▸ **Assignment**
Exactly reproduce the data from its first line through the line with "## (1) The cell of the first run", leaving out every line after it.

▸ **Information**
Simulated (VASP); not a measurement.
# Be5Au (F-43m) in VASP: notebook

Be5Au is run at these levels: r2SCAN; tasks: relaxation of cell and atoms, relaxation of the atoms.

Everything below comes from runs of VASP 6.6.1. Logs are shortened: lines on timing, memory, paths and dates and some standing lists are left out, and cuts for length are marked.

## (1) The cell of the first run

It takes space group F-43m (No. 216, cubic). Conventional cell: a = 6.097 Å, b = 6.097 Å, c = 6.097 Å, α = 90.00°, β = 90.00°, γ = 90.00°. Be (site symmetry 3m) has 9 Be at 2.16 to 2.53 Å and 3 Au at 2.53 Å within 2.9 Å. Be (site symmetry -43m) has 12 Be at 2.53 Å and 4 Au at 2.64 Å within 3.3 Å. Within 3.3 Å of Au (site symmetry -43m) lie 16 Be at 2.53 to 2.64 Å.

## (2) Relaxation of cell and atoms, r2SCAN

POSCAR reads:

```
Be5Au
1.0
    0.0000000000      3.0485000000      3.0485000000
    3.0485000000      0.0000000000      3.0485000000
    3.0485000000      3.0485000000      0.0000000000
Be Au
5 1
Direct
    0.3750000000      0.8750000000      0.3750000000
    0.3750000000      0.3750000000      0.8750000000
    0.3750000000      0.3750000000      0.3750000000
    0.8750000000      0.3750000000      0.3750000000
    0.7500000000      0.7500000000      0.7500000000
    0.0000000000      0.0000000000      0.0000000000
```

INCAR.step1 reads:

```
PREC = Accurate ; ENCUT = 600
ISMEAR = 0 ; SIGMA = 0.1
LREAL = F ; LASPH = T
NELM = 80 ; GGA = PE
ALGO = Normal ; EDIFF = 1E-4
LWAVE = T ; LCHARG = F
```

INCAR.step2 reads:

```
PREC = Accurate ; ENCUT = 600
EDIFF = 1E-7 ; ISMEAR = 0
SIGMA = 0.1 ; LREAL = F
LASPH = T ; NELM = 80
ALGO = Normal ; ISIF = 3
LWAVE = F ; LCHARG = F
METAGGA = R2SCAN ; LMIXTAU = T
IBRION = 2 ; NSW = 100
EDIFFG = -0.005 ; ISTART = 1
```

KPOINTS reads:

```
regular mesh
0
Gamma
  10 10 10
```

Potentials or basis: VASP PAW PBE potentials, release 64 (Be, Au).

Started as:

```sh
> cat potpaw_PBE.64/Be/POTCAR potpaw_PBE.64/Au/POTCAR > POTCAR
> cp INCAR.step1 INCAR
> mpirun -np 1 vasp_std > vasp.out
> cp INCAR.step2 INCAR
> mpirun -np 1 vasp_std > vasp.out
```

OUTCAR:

▸ **Task solution**
Simulated (VASP); not a measurement.
# Be5Au (F-43m) in VASP: notebook

Be5Au is run at these levels: r2SCAN; tasks: relaxation of cell and atoms, relaxation of the atoms.

Everything below comes from runs of VASP 6.6.1. Logs are shortened: lines on timing, memory, paths and dates and some standing lists are left out, and cuts for length are marked.

## (1) The cell of the first run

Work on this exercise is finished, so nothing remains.